▸ **Supplied records**:
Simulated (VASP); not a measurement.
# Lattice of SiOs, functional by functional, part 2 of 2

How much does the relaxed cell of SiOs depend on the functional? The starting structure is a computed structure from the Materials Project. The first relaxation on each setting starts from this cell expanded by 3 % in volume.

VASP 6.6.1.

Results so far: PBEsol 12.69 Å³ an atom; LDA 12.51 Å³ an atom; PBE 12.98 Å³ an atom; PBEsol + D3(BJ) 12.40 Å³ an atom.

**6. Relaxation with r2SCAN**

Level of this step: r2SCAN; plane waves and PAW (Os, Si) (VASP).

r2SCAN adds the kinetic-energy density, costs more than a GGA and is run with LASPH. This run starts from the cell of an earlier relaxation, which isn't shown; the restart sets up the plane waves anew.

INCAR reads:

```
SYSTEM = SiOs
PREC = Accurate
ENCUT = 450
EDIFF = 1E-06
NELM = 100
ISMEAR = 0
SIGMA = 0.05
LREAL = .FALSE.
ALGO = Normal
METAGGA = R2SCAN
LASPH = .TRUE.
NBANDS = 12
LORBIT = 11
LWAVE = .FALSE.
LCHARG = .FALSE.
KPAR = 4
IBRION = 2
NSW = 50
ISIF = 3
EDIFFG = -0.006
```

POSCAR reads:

▸ **Assignment**:
Output the entries exactly. Leave nothing out.

▸ **Result**:
Simulated (VASP); not a measurement.
# Lattice of SiOs, functional by functional, part 2 of 2

How much does the relaxed cell of SiOs depend on the functional? The starting structure is a computed structure from the Materials Project. The first relaxation on each setting starts from this cell expanded by 3 % in volume.

VASP 6.6.1.

Results so far: PBEsol 12.69 Å³ an atom; LDA 12.51 Å³ an atom; PBE 12.98 Å³ an atom; PBEsol + D3(BJ) 12.40 Å³ an atom.

**6. Relaxation with r2SCAN**

Level of this step: r2SCAN; plane waves and PAW (Os, Si) (VASP).

r2SCAN adds the kinetic-energy density, costs more than a GGA and is run with LASPH. This run starts from the cell of an earlier relaxation, which isn't shown; the restart sets up the plane waves anew.

INCAR reads:

```
SYSTEM = SiOs
PREC = Accurate
ENCUT = 450
EDIFF = 1E-06
NELM = 100
ISMEAR = 0
SIGMA = 0.05
LREAL = .FALSE.
ALGO = Normal
METAGGA = R2SCAN
LASPH = .TRUE.
NBANDS = 12
LORBIT = 11
LWAVE = .FALSE.
LCHARG = .FALSE.
KPAR = 4
IBRION = 2
NSW = 50
ISIF = 3
EDIFFG = -0.006
```

POSCAR reads:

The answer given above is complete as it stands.